Work item ▸ Quote every line of the material beneath this one.

The data ▸
###
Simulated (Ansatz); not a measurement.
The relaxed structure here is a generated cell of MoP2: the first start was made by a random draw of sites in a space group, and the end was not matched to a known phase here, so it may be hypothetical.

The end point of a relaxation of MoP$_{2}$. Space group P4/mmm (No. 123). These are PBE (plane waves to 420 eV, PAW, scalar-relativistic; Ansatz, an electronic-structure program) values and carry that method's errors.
###

Task output ▸
Simulated (Ansatz); not a measurement.
The relaxed structure here is a generated cell of MoP2: the first start was made by a random draw of sites in a space group, and the end was not matched to a known phase here, so it may be hypothetical.

The end point of a relaxation of MoP$_{2}$. Space group P4/mmm (No. 123). These are PBE (plane waves to 420 eV, PAW, scalar-relativistic; Ansatz, an electronic-structure program) values and carry that method's errors.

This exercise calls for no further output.